- Assigned task
Both the line with "probe with smearing**" and the line with "Numbers of over" in the records below must appear in the output, along with every line between them, exactly and with nothing added.

(Given information Opens)

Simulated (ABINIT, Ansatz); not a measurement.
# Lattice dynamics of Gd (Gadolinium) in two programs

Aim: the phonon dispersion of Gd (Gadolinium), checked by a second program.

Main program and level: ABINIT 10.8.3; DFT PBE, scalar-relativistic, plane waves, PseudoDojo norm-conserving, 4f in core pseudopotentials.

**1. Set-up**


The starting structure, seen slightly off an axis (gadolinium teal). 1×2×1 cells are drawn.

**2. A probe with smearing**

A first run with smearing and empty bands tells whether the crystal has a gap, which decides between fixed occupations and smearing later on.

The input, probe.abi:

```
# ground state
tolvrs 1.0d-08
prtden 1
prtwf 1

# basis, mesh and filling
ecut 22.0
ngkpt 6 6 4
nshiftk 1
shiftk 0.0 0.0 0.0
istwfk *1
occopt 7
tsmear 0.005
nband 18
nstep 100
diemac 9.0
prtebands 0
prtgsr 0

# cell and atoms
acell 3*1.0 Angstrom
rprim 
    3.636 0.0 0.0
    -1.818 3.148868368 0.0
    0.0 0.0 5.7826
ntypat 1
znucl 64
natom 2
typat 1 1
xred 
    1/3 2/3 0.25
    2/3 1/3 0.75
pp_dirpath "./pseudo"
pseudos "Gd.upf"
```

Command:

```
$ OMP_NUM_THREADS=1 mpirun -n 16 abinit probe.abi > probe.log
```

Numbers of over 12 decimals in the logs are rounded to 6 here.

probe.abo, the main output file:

(Given information Closes)

- Written reply
**2. A probe with smearing**

A first run with smearing and empty bands tells whether the crystal has a gap, which decides between fixed occupations and smearing later on.

The input, probe.abi:

```
# ground state
tolvrs 1.0d-08
prtden 1
prtwf 1

# basis, mesh and filling
ecut 22.0
ngkpt 6 6 4
nshiftk 1
shiftk 0.0 0.0 0.0
istwfk *1
occopt 7
tsmear 0.005
nband 18
nstep 100
diemac 9.0
prtebands 0
prtgsr 0

# cell and atoms
acell 3*1.0 Angstrom
rprim 
    3.636 0.0 0.0
    -1.818 3.148868368 0.0
    0.0 0.0 5.7826
ntypat 1
znucl 64
natom 2
typat 1 1
xred 
    1/3 2/3 0.25
    2/3 1/3 0.75
pp_dirpath "./pseudo"
pseudos "Gd.upf"
```

Command:

```
$ OMP_NUM_THREADS=1 mpirun -n 16 abinit probe.abi > probe.log
```

Numbers of over 12 decimals in the logs are rounded to 6 here.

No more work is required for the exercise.